↓

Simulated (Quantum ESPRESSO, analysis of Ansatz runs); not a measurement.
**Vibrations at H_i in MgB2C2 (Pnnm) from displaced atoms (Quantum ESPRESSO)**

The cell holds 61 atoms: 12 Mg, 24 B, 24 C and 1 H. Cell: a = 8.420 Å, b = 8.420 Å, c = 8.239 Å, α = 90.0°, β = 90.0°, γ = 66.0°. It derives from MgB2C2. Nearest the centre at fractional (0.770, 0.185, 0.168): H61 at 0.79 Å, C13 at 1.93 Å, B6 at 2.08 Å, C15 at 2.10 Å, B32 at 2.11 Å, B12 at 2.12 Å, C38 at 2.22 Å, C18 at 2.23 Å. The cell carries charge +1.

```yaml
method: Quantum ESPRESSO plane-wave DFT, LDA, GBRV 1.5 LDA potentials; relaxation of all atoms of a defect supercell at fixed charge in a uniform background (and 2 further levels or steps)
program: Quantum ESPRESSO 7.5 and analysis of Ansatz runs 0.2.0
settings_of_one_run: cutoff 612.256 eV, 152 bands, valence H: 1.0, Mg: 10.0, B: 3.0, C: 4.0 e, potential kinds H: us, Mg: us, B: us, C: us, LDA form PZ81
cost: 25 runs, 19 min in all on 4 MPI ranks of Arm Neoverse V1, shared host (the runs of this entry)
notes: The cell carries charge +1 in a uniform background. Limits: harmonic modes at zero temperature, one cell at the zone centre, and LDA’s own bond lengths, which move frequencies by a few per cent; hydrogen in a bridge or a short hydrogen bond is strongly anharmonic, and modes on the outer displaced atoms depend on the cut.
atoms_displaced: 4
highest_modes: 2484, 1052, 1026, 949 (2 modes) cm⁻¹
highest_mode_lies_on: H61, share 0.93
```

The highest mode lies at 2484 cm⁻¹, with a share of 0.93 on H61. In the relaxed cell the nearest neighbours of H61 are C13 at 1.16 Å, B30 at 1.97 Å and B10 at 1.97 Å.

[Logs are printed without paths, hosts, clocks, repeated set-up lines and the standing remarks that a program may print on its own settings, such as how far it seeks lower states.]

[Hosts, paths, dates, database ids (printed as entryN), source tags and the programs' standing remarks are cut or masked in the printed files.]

↑

# Brief
Repeat exactly the lines above from the one with "atoms (Quantum ESPRESSO)**" up to and including the one with "[Logs are printed". No other line belongs in the reply.

# Solution
**Vibrations at H_i in MgB2C2 (Pnnm) from displaced atoms (Quantum ESPRESSO)**

The cell holds 61 atoms: 12 Mg, 24 B, 24 C and 1 H. Cell: a = 8.420 Å, b = 8.420 Å, c = 8.239 Å, α = 90.0°, β = 90.0°, γ = 66.0°. It derives from MgB2C2. Nearest the centre at fractional (0.770, 0.185, 0.168): H61 at 0.79 Å, C13 at 1.93 Å, B6 at 2.08 Å, C15 at 2.10 Å, B32 at 2.11 Å, B12 at 2.12 Å, C38 at 2.22 Å, C18 at 2.23 Å. The cell carries charge +1.

```yaml
method: Quantum ESPRESSO plane-wave DFT, LDA, GBRV 1.5 LDA potentials; relaxation of all atoms of a defect supercell at fixed charge in a uniform background (and 2 further levels or steps)
program: Quantum ESPRESSO 7.5 and analysis of Ansatz runs 0.2.0
settings_of_one_run: cutoff 612.256 eV, 152 bands, valence H: 1.0, Mg: 10.0, B: 3.0, C: 4.0 e, potential kinds H: us, Mg: us, B: us, C: us, LDA form PZ81
cost: 25 runs, 19 min in all on 4 MPI ranks of Arm Neoverse V1, shared host (the runs of this entry)
notes: The cell carries charge +1 in a uniform background. Limits: harmonic modes at zero temperature, one cell at the zone centre, and LDA’s own bond lengths, which move frequencies by a few per cent; hydrogen in a bridge or a short hydrogen bond is strongly anharmonic, and modes on the outer displaced atoms depend on the cut.
atoms_displaced: 4
highest_modes: 2484, 1052, 1026, 949 (2 modes) cm⁻¹
highest_mode_lies_on: H61, share 0.93
```

The highest mode lies at 2484 cm⁻¹, with a share of 0.93 on H61. In the relaxed cell the nearest neighbours of H61 are C13 at 1.16 Å, B30 at 1.97 Å and B10 at 1.97 Å.

[Logs are printed without paths, hosts, clocks, repeated set-up lines and the standing remarks that a program may print on its own settings, such as how far it seeks lower states.]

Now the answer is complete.